(DATA SHOWN Opens)

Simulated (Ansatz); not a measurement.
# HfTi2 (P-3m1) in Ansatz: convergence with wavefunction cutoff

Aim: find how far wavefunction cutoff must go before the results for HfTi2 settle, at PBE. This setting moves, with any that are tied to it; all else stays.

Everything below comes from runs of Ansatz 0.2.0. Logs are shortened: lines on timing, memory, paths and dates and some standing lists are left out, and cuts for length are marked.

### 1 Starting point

(DATA SHOWN Closes)

ACTION ITEM
Retype the records above in full, exactly.

ANSWER SECTION
Simulated (Ansatz); not a measurement.
# HfTi2 (P-3m1) in Ansatz: convergence with wavefunction cutoff

Aim: find how far wavefunction cutoff must go before the results for HfTi2 settle, at PBE. This setting moves, with any that are tied to it; all else stays.

Everything below comes from runs of Ansatz 0.2.0. Logs are shortened: lines on timing, memory, paths and dates and some standing lists are left out, and cuts for length are marked.

### 1 Starting point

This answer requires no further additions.